_Work item_
Only the first line of the listing and the lines after it, up to and including the one containing "The intended calculation: Zr₆Al₂Co, density", should be retyped exactly.

Listed records section start
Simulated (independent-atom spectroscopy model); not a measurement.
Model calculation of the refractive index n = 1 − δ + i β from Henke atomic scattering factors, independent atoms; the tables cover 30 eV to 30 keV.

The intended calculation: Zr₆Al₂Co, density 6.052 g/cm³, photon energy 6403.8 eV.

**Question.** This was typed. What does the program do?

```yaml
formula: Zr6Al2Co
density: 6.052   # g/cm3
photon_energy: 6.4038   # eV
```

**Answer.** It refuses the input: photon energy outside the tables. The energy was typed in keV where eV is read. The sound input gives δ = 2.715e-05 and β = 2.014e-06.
Listed records section end

_Response box_
Simulated (independent-atom spectroscopy model); not a measurement.
Model calculation of the refractive index n = 1 − δ + i β from Henke atomic scattering factors, independent atoms; the tables cover 30 eV to 30 keV.

The intended calculation: Zr₆Al₂Co, density 6.052 g/cm³, photon energy 6403.8 eV.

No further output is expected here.